[[ Extracted information open ]]
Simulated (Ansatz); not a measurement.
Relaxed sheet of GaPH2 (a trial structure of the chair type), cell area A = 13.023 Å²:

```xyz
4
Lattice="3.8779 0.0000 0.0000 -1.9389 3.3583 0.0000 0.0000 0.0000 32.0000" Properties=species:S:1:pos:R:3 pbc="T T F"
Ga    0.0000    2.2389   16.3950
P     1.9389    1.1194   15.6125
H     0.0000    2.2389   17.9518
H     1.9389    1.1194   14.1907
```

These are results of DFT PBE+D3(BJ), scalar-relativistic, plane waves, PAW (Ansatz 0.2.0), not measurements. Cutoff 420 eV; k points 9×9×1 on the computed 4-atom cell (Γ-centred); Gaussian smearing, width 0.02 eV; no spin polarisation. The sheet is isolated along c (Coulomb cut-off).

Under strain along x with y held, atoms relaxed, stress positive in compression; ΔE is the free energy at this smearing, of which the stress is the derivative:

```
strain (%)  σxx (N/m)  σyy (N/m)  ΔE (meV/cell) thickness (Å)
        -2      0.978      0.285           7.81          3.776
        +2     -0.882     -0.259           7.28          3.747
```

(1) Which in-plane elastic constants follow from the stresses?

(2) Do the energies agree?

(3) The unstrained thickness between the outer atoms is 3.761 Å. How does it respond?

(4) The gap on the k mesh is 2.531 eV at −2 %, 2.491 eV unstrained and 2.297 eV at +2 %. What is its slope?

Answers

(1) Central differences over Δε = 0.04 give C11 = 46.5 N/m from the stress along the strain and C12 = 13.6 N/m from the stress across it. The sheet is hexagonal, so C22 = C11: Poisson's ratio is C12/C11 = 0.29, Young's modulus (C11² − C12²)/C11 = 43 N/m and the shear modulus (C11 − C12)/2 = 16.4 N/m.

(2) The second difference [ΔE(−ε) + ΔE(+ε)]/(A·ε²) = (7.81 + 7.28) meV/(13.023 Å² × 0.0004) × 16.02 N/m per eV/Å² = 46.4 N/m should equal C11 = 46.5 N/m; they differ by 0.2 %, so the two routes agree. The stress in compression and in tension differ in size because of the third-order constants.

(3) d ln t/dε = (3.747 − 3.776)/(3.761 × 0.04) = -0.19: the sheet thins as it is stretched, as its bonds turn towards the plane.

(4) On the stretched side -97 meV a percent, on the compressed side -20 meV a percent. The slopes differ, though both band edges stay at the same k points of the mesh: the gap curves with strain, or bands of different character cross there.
[[ Extracted information closed ]]

**Work instruction:** Your response should be the lines above from the first to the one containing "(3) d ln t/dε", inclusive, each given exactly.

**Task response:**
Simulated (Ansatz); not a measurement.
Relaxed sheet of GaPH2 (a trial structure of the chair type), cell area A = 13.023 Å²:

```xyz
4
Lattice="3.8779 0.0000 0.0000 -1.9389 3.3583 0.0000 0.0000 0.0000 32.0000" Properties=species:S:1:pos:R:3 pbc="T T F"
Ga    0.0000    2.2389   16.3950
P     1.9389    1.1194   15.6125
H     0.0000    2.2389   17.9518
H     1.9389    1.1194   14.1907
```

These are results of DFT PBE+D3(BJ), scalar-relativistic, plane waves, PAW (Ansatz 0.2.0), not measurements. Cutoff 420 eV; k points 9×9×1 on the computed 4-atom cell (Γ-centred); Gaussian smearing, width 0.02 eV; no spin polarisation. The sheet is isolated along c (Coulomb cut-off).

Under strain along x with y held, atoms relaxed, stress positive in compression; ΔE is the free energy at this smearing, of which the stress is the derivative:

```
strain (%)  σxx (N/m)  σyy (N/m)  ΔE (meV/cell) thickness (Å)
        -2      0.978      0.285           7.81          3.776
        +2     -0.882     -0.259           7.28          3.747
```

(1) Which in-plane elastic constants follow from the stresses?

(2) Do the energies agree?

(3) The unstrained thickness between the outer atoms is 3.761 Å. How does it respond?

(4) The gap on the k mesh is 2.531 eV at −2 %, 2.491 eV unstrained and 2.297 eV at +2 %. What is its slope?

Answers

(1) Central differences over Δε = 0.04 give C11 = 46.5 N/m from the stress along the strain and C12 = 13.6 N/m from the stress across it. The sheet is hexagonal, so C22 = C11: Poisson's ratio is C12/C11 = 0.29, Young's modulus (C11² − C12²)/C11 = 43 N/m and the shear modulus (C11 − C12)/2 = 16.4 N/m.

(2) The second difference [ΔE(−ε) + ΔE(+ε)]/(A·ε²) = (7.81 + 7.28) meV/(13.023 Å² × 0.0004) × 16.02 N/m per eV/Å² = 46.4 N/m should equal C11 = 46.5 N/m; they differ by 0.2 %, so the two routes agree. The stress in compression and in tension differ in size because of the third-order constants.

(3) d ln t/dε = (3.747 − 3.776)/(3.761 × 0.04) = -0.19: the sheet thins as it is stretched, as its bonds turn towards the plane.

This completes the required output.